Task item —
From the first line of the entries below, reproduce everything exactly through the line with "Moments meant for", and nothing more.

Information shown —
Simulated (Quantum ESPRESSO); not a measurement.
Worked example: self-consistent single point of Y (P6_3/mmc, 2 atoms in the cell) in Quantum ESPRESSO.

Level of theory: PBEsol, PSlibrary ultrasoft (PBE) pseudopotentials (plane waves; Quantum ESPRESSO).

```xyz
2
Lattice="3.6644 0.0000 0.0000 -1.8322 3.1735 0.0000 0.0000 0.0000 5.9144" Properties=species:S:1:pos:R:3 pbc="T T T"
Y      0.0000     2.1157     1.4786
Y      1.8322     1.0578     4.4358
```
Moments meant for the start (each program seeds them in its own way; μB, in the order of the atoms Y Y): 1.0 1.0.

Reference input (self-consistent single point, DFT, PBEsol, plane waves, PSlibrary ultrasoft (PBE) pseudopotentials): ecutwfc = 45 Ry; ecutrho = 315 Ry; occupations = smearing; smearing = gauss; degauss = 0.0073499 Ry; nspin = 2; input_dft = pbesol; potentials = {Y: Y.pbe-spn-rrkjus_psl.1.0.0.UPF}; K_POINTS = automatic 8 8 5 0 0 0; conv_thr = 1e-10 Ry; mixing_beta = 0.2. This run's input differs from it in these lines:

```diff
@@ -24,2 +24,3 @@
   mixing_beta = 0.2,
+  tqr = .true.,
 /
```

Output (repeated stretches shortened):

Reply —
Simulated (Quantum ESPRESSO); not a measurement.
Worked example: self-consistent single point of Y (P6_3/mmc, 2 atoms in the cell) in Quantum ESPRESSO.

Level of theory: PBEsol, PSlibrary ultrasoft (PBE) pseudopotentials (plane waves; Quantum ESPRESSO).

```xyz
2
Lattice="3.6644 0.0000 0.0000 -1.8322 3.1735 0.0000 0.0000 0.0000 5.9144" Properties=species:S:1:pos:R:3 pbc="T T T"
Y      0.0000     2.1157     1.4786
Y      1.8322     1.0578     4.4358
```
Moments meant for the start (each program seeds them in its own way; μB, in the order of the atoms Y Y): 1.0 1.0.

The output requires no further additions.